▶ [BRIEF]: Please print only the top portion of the entries below, ending with the line that contains "Caveat: the cell", exactly as written.

▶ [RECORD EXTRACTS]:
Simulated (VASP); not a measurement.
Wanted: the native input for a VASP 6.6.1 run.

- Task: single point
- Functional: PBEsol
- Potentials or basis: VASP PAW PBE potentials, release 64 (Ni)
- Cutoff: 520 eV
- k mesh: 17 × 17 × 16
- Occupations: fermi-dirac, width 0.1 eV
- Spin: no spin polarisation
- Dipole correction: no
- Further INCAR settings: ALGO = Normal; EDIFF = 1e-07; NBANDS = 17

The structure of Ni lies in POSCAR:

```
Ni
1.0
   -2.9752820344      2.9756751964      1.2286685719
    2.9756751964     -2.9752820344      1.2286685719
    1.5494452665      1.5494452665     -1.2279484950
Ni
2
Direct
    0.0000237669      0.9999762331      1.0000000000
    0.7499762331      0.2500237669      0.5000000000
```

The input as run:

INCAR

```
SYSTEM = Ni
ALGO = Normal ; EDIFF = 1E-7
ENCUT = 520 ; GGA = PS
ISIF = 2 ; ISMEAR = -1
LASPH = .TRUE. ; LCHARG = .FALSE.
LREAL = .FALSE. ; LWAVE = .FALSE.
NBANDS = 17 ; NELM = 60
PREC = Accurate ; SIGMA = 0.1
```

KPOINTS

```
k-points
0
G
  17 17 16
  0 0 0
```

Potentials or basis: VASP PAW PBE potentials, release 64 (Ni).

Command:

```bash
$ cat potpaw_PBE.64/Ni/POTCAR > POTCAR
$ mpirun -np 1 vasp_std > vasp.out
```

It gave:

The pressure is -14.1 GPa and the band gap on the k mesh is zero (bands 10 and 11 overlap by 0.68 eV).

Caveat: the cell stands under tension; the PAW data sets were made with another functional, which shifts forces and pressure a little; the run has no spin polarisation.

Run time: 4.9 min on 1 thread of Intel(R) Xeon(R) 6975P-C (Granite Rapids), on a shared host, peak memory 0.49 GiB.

▶ [EXERCISE ANSWER]:
Simulated (VASP); not a measurement.
Wanted: the native input for a VASP 6.6.1 run.

- Task: single point
- Functional: PBEsol
- Potentials or basis: VASP PAW PBE potentials, release 64 (Ni)
- Cutoff: 520 eV
- k mesh: 17 × 17 × 16
- Occupations: fermi-dirac, width 0.1 eV
- Spin: no spin polarisation
- Dipole correction: no
- Further INCAR settings: ALGO = Normal; EDIFF = 1e-07; NBANDS = 17

The structure of Ni lies in POSCAR:

```
Ni
1.0
   -2.9752820344      2.9756751964      1.2286685719
    2.9756751964     -2.9752820344      1.2286685719
    1.5494452665      1.5494452665     -1.2279484950
Ni
2
Direct
    0.0000237669      0.9999762331      1.0000000000
    0.7499762331      0.2500237669      0.5000000000
```

The input as run:

INCAR

```
SYSTEM = Ni
ALGO = Normal ; EDIFF = 1E-7
ENCUT = 520 ; GGA = PS
ISIF = 2 ; ISMEAR = -1
LASPH = .TRUE. ; LCHARG = .FALSE.
LREAL = .FALSE. ; LWAVE = .FALSE.
NBANDS = 17 ; NELM = 60
PREC = Accurate ; SIGMA = 0.1
```

KPOINTS

```
k-points
0
G
  17 17 16
  0 0 0
```

Potentials or basis: VASP PAW PBE potentials, release 64 (Ni).

Command:

```bash
$ cat potpaw_PBE.64/Ni/POTCAR > POTCAR
$ mpirun -np 1 vasp_std > vasp.out
```

It gave:

The pressure is -14.1 GPa and the band gap on the k mesh is zero (bands 10 and 11 overlap by 0.68 eV).

Caveat: the cell stands under tension; the PAW data sets were made with another functional, which shifts forces and pressure a little; the run has no spin polarisation.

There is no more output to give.